Entries provided
*** Begin section ***

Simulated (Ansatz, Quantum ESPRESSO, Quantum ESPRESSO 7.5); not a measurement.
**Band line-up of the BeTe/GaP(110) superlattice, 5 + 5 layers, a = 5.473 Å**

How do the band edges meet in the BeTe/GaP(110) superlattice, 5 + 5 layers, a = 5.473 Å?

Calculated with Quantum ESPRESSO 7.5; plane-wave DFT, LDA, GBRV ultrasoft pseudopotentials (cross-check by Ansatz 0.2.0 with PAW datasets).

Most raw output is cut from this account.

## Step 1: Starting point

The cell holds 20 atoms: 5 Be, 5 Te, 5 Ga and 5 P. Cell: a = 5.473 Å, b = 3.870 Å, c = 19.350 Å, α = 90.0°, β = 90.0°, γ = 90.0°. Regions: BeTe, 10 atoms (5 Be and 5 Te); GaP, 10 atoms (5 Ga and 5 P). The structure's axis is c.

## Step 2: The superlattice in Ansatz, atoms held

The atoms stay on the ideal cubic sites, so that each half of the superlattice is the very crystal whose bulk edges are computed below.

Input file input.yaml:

*** End section ***

Assignment
All that should be written out is the stretch of lines above between the one holding "a = 5.473 Å**" and the one holding "## Step 1: Starting point", inclusive, exactly as given.

Task response
**Band line-up of the BeTe/GaP(110) superlattice, 5 + 5 layers, a = 5.473 Å**

How do the band edges meet in the BeTe/GaP(110) superlattice, 5 + 5 layers, a = 5.473 Å?

Calculated with Quantum ESPRESSO 7.5; plane-wave DFT, LDA, GBRV ultrasoft pseudopotentials (cross-check by Ansatz 0.2.0 with PAW datasets).

Most raw output is cut from this account.

## Step 1: Starting point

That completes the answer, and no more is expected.